- - -
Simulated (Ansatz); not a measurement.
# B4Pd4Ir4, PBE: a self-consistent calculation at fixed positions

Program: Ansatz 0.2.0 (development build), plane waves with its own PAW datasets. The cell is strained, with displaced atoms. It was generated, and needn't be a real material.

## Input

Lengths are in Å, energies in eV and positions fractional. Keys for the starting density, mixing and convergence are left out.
- - -

Work instruction: Once you have read the listing, copy it out exactly.

Problem solution:
Simulated (Ansatz); not a measurement.
# B4Pd4Ir4, PBE: a self-consistent calculation at fixed positions

Program: Ansatz 0.2.0 (development build), plane waves with its own PAW datasets. The cell is strained, with displaced atoms. It was generated, and needn't be a real material.

## Input

Lengths are in Å, energies in eV and positions fractional. Keys for the starting density, mixing and convergence are left out.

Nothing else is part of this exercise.